——————

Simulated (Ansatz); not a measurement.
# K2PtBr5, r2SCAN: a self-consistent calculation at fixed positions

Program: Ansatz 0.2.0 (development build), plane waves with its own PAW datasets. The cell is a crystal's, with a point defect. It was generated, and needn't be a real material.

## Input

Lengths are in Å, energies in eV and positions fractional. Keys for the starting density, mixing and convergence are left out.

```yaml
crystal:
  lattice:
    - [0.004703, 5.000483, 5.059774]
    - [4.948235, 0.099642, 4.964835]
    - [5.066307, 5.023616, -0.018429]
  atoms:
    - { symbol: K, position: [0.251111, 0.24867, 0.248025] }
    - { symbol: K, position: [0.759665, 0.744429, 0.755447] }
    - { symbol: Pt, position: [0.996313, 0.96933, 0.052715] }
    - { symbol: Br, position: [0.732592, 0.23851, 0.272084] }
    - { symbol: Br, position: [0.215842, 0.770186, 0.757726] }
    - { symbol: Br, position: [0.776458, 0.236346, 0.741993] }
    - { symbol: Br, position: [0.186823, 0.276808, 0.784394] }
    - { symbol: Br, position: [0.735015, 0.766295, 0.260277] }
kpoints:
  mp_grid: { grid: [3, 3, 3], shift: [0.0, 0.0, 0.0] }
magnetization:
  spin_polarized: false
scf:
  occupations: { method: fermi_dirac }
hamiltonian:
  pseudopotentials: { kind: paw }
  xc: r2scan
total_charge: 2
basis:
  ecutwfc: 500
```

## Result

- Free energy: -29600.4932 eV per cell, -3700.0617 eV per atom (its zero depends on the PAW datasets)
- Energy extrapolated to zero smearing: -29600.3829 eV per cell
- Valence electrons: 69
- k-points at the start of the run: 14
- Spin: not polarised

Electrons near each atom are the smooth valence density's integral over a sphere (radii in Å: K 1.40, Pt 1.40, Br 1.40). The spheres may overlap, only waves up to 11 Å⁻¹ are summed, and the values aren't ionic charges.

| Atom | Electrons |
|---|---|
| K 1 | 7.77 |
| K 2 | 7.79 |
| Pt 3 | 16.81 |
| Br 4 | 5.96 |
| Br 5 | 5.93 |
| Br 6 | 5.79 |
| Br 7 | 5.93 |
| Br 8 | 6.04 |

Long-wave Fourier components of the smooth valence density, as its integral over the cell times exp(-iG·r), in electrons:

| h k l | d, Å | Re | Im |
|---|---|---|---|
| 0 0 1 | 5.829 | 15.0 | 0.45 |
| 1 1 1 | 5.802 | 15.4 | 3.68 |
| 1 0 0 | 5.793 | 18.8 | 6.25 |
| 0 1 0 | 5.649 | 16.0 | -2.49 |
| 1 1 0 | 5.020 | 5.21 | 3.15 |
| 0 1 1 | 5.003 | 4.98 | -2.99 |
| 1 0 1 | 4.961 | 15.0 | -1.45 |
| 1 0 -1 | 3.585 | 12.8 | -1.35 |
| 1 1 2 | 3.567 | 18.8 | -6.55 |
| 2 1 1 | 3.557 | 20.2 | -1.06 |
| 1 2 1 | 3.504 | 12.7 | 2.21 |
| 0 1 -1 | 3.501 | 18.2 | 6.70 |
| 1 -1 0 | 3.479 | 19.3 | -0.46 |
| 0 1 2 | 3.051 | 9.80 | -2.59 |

——————

◆ Exercise ◆
From the first line of the records above down to the line containing "- Spin: not polarised", repeat each line exactly as written. Include both of those lines and add nothing.

◆ Expected answer ◆
Simulated (Ansatz); not a measurement.
# K2PtBr5, r2SCAN: a self-consistent calculation at fixed positions

Program: Ansatz 0.2.0 (development build), plane waves with its own PAW datasets. The cell is a crystal's, with a point defect. It was generated, and needn't be a real material.

## Input

Lengths are in Å, energies in eV and positions fractional. Keys for the starting density, mixing and convergence are left out.

```yaml
crystal:
  lattice:
    - [0.004703, 5.000483, 5.059774]
    - [4.948235, 0.099642, 4.964835]
    - [5.066307, 5.023616, -0.018429]
  atoms:
    - { symbol: K, position: [0.251111, 0.24867, 0.248025] }
    - { symbol: K, position: [0.759665, 0.744429, 0.755447] }
    - { symbol: Pt, position: [0.996313, 0.96933, 0.052715] }
    - { symbol: Br, position: [0.732592, 0.23851, 0.272084] }
    - { symbol: Br, position: [0.215842, 0.770186, 0.757726] }
    - { symbol: Br, position: [0.776458, 0.236346, 0.741993] }
    - { symbol: Br, position: [0.186823, 0.276808, 0.784394] }
    - { symbol: Br, position: [0.735015, 0.766295, 0.260277] }
kpoints:
  mp_grid: { grid: [3, 3, 3], shift: [0.0, 0.0, 0.0] }
magnetization:
  spin_polarized: false
scf:
  occupations: { method: fermi_dirac }
hamiltonian:
  pseudopotentials: { kind: paw }
  xc: r2scan
total_charge: 2
basis:
  ecutwfc: 500
```

## Result

- Free energy: -29600.4932 eV per cell, -3700.0617 eV per atom (its zero depends on the PAW datasets)
- Energy extrapolated to zero smearing: -29600.3829 eV per cell
- Valence electrons: 69
- k-points at the start of the run: 14
- Spin: not polarised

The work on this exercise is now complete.